Take the data below and extract the lines from the one with "Model: ion-association model, wateq4f.dat, run" to the one with "The database's scorodite", inclusive, exactly as written.

** Record set follows **

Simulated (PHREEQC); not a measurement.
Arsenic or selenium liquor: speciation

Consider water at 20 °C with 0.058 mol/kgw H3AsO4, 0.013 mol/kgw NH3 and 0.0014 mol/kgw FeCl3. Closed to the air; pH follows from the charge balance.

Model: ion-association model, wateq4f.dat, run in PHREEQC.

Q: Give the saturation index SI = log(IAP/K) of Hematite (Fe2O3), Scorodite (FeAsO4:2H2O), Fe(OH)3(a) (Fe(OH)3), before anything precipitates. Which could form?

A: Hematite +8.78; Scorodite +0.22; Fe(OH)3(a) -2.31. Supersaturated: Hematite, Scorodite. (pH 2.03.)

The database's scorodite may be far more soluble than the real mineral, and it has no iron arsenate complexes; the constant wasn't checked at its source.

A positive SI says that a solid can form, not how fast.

** End of Record set **

- [Your response]
Model: ion-association model, wateq4f.dat, run in PHREEQC.

Q: Give the saturation index SI = log(IAP/K) of Hematite (Fe2O3), Scorodite (FeAsO4:2H2O), Fe(OH)3(a) (Fe(OH)3), before anything precipitates. Which could form?

A: Hematite +8.78; Scorodite +0.22; Fe(OH)3(a) -2.31. Supersaturated: Hematite, Scorodite. (pH 2.03.)

The database's scorodite may be far more soluble than the real mineral, and it has no iron arsenate complexes; the constant wasn't checked at its source.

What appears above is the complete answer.